___
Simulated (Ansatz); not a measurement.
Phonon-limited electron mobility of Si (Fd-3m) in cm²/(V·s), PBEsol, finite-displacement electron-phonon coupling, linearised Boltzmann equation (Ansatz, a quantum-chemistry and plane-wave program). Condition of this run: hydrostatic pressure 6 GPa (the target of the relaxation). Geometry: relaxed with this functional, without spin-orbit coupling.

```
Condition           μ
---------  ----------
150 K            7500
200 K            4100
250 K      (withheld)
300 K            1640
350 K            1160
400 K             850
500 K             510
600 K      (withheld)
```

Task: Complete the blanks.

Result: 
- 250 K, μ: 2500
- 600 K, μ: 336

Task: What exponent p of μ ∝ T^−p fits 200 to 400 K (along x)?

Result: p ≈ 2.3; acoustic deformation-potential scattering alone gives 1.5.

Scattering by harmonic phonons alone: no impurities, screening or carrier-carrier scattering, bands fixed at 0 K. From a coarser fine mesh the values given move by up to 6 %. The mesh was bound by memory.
___

WORK ITEM: Write down exactly the span of lines above from the one containing "Task: Complete the blanks." to the one containing "Result: p ≈", both ends included.

RESULT:
Task: Complete the blanks.

Result: 
- 250 K, μ: 2500
- 600 K, μ: 336

Task: What exponent p of μ ∝ T^−p fits 200 to 400 K (along x)?

Result: p ≈ 2.3; acoustic deformation-potential scattering alone gives 1.5.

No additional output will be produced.